EXERCISE: Copy out each line below exactly as written.

- Opening Delimiter -
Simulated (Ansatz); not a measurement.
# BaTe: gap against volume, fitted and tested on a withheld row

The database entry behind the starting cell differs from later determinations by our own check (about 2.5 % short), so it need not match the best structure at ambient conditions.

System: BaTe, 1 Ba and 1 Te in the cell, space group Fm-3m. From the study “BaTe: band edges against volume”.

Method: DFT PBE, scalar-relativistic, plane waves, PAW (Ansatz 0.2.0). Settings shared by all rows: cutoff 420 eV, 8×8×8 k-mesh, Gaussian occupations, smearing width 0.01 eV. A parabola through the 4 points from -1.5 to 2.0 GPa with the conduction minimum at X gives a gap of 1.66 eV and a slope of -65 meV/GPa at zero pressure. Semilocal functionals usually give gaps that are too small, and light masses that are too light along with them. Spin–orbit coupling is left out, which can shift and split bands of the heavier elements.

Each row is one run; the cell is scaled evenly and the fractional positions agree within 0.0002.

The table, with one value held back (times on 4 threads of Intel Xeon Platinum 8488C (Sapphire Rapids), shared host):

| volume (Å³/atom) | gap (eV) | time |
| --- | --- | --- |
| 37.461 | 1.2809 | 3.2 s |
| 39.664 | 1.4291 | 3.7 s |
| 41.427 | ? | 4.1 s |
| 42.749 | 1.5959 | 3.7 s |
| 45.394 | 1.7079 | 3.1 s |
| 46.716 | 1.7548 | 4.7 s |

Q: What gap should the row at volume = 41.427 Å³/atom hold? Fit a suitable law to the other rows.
- Closing Delimiter -

RESPONSE BOX:
Simulated (Ansatz); not a measurement.
# BaTe: gap against volume, fitted and tested on a withheld row

The database entry behind the starting cell differs from later determinations by our own check (about 2.5 % short), so it need not match the best structure at ambient conditions.

System: BaTe, 1 Ba and 1 Te in the cell, space group Fm-3m. From the study “BaTe: band edges against volume”.

Method: DFT PBE, scalar-relativistic, plane waves, PAW (Ansatz 0.2.0). Settings shared by all rows: cutoff 420 eV, 8×8×8 k-mesh, Gaussian occupations, smearing width 0.01 eV. A parabola through the 4 points from -1.5 to 2.0 GPa with the conduction minimum at X gives a gap of 1.66 eV and a slope of -65 meV/GPa at zero pressure. Semilocal functionals usually give gaps that are too small, and light masses that are too light along with them. Spin–orbit coupling is left out, which can shift and split bands of the heavier elements.

Each row is one run; the cell is scaled evenly and the fractional positions agree within 0.0002.

The table, with one value held back (times on 4 threads of Intel Xeon Platinum 8488C (Sapphire Rapids), shared host):

| volume (Å³/atom) | gap (eV) | time |
| --- | --- | --- |
| 37.461 | 1.2809 | 3.2 s |
| 39.664 | 1.4291 | 3.7 s |
| 41.427 | ? | 4.1 s |
| 42.749 | 1.5959 | 3.7 s |
| 45.394 | 1.7079 | 3.1 s |
| 46.716 | 1.7548 | 4.7 s |

Q: What gap should the row at volume = 41.427 Å³/atom hold? Fit a suitable law to the other rows.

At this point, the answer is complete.